## EXERCISE
Extract all of the entries and give them again, word for word.

## RECORDS PROVIDED
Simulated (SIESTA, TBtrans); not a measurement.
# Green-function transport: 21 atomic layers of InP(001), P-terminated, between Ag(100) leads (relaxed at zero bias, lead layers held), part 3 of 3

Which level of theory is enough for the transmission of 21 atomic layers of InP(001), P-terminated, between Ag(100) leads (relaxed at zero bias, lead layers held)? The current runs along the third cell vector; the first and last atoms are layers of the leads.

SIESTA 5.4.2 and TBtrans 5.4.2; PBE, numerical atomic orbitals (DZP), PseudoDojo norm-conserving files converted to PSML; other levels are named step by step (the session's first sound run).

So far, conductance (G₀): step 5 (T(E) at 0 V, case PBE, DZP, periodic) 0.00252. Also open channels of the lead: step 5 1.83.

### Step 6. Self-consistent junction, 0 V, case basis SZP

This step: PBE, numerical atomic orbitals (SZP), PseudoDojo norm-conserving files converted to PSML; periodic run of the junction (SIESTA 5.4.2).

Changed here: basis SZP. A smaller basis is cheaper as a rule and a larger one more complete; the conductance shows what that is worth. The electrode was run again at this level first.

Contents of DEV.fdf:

## WORKED SOLUTION
Simulated (SIESTA, TBtrans); not a measurement.
# Green-function transport: 21 atomic layers of InP(001), P-terminated, between Ag(100) leads (relaxed at zero bias, lead layers held), part 3 of 3

Which level of theory is enough for the transmission of 21 atomic layers of InP(001), P-terminated, between Ag(100) leads (relaxed at zero bias, lead layers held)? The current runs along the third cell vector; the first and last atoms are layers of the leads.

SIESTA 5.4.2 and TBtrans 5.4.2; PBE, numerical atomic orbitals (DZP), PseudoDojo norm-conserving files converted to PSML; other levels are named step by step (the session's first sound run).

So far, conductance (G₀): step 5 (T(E) at 0 V, case PBE, DZP, periodic) 0.00252. Also open channels of the lead: step 5 1.83.

### Step 6. Self-consistent junction, 0 V, case basis SZP

This step: PBE, numerical atomic orbitals (SZP), PseudoDojo norm-conserving files converted to PSML; periodic run of the junction (SIESTA 5.4.2).

Changed here: basis SZP. A smaller basis is cheaper as a rule and a larger one more complete; the conductance shows what that is worth. The electrode was run again at this level first.

Contents of DEV.fdf:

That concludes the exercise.